-- Brief --
The answer must consist of the entries, copied exactly and in full.

-- Data excerpts --
——————————

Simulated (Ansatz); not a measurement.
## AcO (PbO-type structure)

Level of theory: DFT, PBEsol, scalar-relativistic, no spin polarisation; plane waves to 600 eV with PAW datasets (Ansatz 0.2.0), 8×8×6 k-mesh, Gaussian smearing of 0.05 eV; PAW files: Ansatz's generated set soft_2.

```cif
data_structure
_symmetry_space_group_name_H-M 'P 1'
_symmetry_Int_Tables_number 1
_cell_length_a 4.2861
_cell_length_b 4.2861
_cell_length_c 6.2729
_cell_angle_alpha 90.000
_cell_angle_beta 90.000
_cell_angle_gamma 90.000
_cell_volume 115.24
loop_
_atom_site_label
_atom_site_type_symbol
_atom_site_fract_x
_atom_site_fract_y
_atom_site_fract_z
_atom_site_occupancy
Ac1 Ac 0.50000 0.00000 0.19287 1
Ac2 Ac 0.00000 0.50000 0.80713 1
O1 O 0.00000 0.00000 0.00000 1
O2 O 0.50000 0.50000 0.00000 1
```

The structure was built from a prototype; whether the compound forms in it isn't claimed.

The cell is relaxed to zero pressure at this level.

——————————

-- Solution --
Simulated (Ansatz); not a measurement.
## AcO (PbO-type structure)

Level of theory: DFT, PBEsol, scalar-relativistic, no spin polarisation; plane waves to 600 eV with PAW datasets (Ansatz 0.2.0), 8×8×6 k-mesh, Gaussian smearing of 0.05 eV; PAW files: Ansatz's generated set soft_2.

```cif
data_structure
_symmetry_space_group_name_H-M 'P 1'
_symmetry_Int_Tables_number 1
_cell_length_a 4.2861
_cell_length_b 4.2861
_cell_length_c 6.2729
_cell_angle_alpha 90.000
_cell_angle_beta 90.000
_cell_angle_gamma 90.000
_cell_volume 115.24
loop_
_atom_site_label
_atom_site_type_symbol
_atom_site_fract_x
_atom_site_fract_y
_atom_site_fract_z
_atom_site_occupancy
Ac1 Ac 0.50000 0.00000 0.19287 1
Ac2 Ac 0.00000 0.50000 0.80713 1
O1 O 0.00000 0.00000 0.00000 1
O2 O 0.50000 0.50000 0.00000 1
```

The structure was built from a prototype; whether the compound forms in it isn't claimed.

The cell is relaxed to zero pressure at this level.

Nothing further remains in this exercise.